→ Brief:
Write out the records below word for word, please.

→ Records provided:
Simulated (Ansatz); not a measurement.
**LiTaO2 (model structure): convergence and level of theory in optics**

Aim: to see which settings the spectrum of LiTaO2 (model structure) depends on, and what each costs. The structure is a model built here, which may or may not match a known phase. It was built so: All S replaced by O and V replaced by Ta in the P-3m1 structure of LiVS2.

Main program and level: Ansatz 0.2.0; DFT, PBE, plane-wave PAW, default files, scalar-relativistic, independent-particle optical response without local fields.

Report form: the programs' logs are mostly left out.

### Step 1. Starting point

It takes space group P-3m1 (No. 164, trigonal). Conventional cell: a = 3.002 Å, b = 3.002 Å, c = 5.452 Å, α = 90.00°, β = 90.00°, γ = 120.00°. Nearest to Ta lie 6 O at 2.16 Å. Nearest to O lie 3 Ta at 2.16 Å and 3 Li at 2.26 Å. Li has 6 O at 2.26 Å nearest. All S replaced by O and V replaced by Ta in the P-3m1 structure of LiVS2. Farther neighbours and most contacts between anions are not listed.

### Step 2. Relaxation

→ Exercise response:
Simulated (Ansatz); not a measurement.
**LiTaO2 (model structure): convergence and level of theory in optics**

Aim: to see which settings the spectrum of LiTaO2 (model structure) depends on, and what each costs. The structure is a model built here, which may or may not match a known phase. It was built so: All S replaced by O and V replaced by Ta in the P-3m1 structure of LiVS2.

Main program and level: Ansatz 0.2.0; DFT, PBE, plane-wave PAW, default files, scalar-relativistic, independent-particle optical response without local fields.

Report form: the programs' logs are mostly left out.

### Step 1. Starting point

It takes space group P-3m1 (No. 164, trigonal). Conventional cell: a = 3.002 Å, b = 3.002 Å, c = 5.452 Å, α = 90.00°, β = 90.00°, γ = 120.00°. Nearest to Ta lie 6 O at 2.16 Å. Nearest to O lie 3 Ta at 2.16 Å and 3 Li at 2.26 Å. Li has 6 O at 2.26 Å nearest. All S replaced by O and V replaced by Ta in the P-3m1 structure of LiVS2. Farther neighbours and most contacts between anions are not listed.

### Step 2. Relaxation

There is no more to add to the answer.